Work task
A line-by-line copy of the material below is required.

Extracted entries
________________________

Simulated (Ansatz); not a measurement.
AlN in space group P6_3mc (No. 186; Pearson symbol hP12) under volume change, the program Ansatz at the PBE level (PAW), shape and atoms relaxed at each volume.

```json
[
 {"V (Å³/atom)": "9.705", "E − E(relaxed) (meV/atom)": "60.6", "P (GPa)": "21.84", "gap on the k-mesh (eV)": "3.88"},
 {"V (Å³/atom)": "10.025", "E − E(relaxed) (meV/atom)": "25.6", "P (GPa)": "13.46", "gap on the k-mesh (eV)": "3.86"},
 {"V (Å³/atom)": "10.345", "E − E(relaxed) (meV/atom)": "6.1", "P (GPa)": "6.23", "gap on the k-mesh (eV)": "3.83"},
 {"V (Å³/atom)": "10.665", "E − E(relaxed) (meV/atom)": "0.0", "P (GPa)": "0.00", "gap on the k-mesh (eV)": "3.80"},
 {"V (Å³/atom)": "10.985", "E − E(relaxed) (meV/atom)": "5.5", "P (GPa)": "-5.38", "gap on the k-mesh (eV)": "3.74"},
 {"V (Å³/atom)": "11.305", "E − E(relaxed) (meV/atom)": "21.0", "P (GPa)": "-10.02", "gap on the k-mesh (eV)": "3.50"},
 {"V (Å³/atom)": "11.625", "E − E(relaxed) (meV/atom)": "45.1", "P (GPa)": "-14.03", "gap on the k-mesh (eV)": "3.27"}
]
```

________________________

Worked solution
Simulated (Ansatz); not a measurement.
AlN in space group P6_3mc (No. 186; Pearson symbol hP12) under volume change, the program Ansatz at the PBE level (PAW), shape and atoms relaxed at each volume.

```json
[
 {"V (Å³/atom)": "9.705", "E − E(relaxed) (meV/atom)": "60.6", "P (GPa)": "21.84", "gap on the k-mesh (eV)": "3.88"},
 {"V (Å³/atom)": "10.025", "E − E(relaxed) (meV/atom)": "25.6", "P (GPa)": "13.46", "gap on the k-mesh (eV)": "3.86"},
 {"V (Å³/atom)": "10.345", "E − E(relaxed) (meV/atom)": "6.1", "P (GPa)": "6.23", "gap on the k-mesh (eV)": "3.83"},
 {"V (Å³/atom)": "10.665", "E − E(relaxed) (meV/atom)": "0.0", "P (GPa)": "0.00", "gap on the k-mesh (eV)": "3.80"},
 {"V (Å³/atom)": "10.985", "E − E(relaxed) (meV/atom)": "5.5", "P (GPa)": "-5.38", "gap on the k-mesh (eV)": "3.74"},
 {"V (Å³/atom)": "11.305", "E − E(relaxed) (meV/atom)": "21.0", "P (GPa)": "-10.02", "gap on the k-mesh (eV)": "3.50"},
 {"V (Å³/atom)": "11.625", "E − E(relaxed) (meV/atom)": "45.1", "P (GPa)": "-14.03", "gap on the k-mesh (eV)": "3.27"}
]
```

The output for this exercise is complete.